Information shown:
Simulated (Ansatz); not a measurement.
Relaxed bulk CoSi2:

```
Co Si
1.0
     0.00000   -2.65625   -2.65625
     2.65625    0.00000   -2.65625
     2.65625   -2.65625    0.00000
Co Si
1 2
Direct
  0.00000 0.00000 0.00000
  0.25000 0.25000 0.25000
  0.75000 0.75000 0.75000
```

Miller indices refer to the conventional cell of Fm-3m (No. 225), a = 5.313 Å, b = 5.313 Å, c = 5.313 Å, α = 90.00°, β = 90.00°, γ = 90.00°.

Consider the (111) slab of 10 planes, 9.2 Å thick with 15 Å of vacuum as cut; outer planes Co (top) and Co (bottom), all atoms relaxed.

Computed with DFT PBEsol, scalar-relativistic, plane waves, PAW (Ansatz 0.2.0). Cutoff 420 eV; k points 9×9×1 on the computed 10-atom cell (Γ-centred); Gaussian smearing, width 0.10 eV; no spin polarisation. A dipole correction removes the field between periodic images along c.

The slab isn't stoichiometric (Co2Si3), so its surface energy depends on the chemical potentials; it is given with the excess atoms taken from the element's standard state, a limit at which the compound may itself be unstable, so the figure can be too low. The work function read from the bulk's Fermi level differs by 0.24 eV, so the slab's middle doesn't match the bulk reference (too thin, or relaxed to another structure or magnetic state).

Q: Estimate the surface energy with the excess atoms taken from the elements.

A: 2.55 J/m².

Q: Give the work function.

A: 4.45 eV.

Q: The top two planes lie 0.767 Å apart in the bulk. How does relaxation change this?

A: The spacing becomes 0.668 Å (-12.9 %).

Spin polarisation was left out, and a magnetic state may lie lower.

Work order: Quote exactly the first line of the entries and every line after it, stopping with the line that contains "A: The spacing becomes 0.668 Å (-12.9 %).".

Answer box:
Simulated (Ansatz); not a measurement.
Relaxed bulk CoSi2:

```
Co Si
1.0
     0.00000   -2.65625   -2.65625
     2.65625    0.00000   -2.65625
     2.65625   -2.65625    0.00000
Co Si
1 2
Direct
  0.00000 0.00000 0.00000
  0.25000 0.25000 0.25000
  0.75000 0.75000 0.75000
```

Miller indices refer to the conventional cell of Fm-3m (No. 225), a = 5.313 Å, b = 5.313 Å, c = 5.313 Å, α = 90.00°, β = 90.00°, γ = 90.00°.

Consider the (111) slab of 10 planes, 9.2 Å thick with 15 Å of vacuum as cut; outer planes Co (top) and Co (bottom), all atoms relaxed.

Computed with DFT PBEsol, scalar-relativistic, plane waves, PAW (Ansatz 0.2.0). Cutoff 420 eV; k points 9×9×1 on the computed 10-atom cell (Γ-centred); Gaussian smearing, width 0.10 eV; no spin polarisation. A dipole correction removes the field between periodic images along c.

The slab isn't stoichiometric (Co2Si3), so its surface energy depends on the chemical potentials; it is given with the excess atoms taken from the element's standard state, a limit at which the compound may itself be unstable, so the figure can be too low. The work function read from the bulk's Fermi level differs by 0.24 eV, so the slab's middle doesn't match the bulk reference (too thin, or relaxed to another structure or magnetic state).

Q: Estimate the surface energy with the excess atoms taken from the elements.

A: 2.55 J/m².

Q: Give the work function.

A: 4.45 eV.

Q: The top two planes lie 0.767 Å apart in the bulk. How does relaxation change this?

A: The spacing becomes 0.668 Å (-12.9 %).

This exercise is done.